**Work item:** Please return each record below exactly, with nothing left out.

**Information supplied:**
####################

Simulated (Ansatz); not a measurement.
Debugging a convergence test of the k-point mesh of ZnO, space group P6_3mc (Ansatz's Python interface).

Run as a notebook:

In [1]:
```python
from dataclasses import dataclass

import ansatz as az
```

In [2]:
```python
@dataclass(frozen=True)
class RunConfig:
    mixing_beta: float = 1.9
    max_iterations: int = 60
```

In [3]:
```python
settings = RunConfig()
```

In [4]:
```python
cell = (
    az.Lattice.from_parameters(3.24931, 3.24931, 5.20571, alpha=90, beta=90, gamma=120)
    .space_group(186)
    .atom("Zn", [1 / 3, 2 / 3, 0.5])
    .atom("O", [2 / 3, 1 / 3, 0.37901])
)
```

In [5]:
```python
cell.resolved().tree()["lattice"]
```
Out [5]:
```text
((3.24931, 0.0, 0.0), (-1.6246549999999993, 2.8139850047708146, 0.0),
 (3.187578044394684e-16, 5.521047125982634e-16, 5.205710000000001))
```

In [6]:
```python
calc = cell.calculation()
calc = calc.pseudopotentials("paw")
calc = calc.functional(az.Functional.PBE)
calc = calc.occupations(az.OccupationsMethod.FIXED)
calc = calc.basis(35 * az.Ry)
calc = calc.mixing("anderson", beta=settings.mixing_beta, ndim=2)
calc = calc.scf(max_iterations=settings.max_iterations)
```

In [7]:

####################

**Exercise solution:**
Simulated (Ansatz); not a measurement.
Debugging a convergence test of the k-point mesh of ZnO, space group P6_3mc (Ansatz's Python interface).

Run as a notebook:

In [1]:
```python
from dataclasses import dataclass

import ansatz as az
```

In [2]:
```python
@dataclass(frozen=True)
class RunConfig:
    mixing_beta: float = 1.9
    max_iterations: int = 60
```

In [3]:
```python
settings = RunConfig()
```

In [4]:
```python
cell = (
    az.Lattice.from_parameters(3.24931, 3.24931, 5.20571, alpha=90, beta=90, gamma=120)
    .space_group(186)
    .atom("Zn", [1 / 3, 2 / 3, 0.5])
    .atom("O", [2 / 3, 1 / 3, 0.37901])
)
```

In [5]:
```python
cell.resolved().tree()["lattice"]
```
Out [5]:
```text
((3.24931, 0.0, 0.0), (-1.6246549999999993, 2.8139850047708146, 0.0),
 (3.187578044394684e-16, 5.521047125982634e-16, 5.205710000000001))
```

In [6]:
```python
calc = cell.calculation()
calc = calc.pseudopotentials("paw")
calc = calc.functional(az.Functional.PBE)
calc = calc.occupations(az.OccupationsMethod.FIXED)
calc = calc.basis(35 * az.Ry)
calc = calc.mixing("anderson", beta=settings.mixing_beta, ndim=2)
calc = calc.scf(max_iterations=settings.max_iterations)
```

In [7]:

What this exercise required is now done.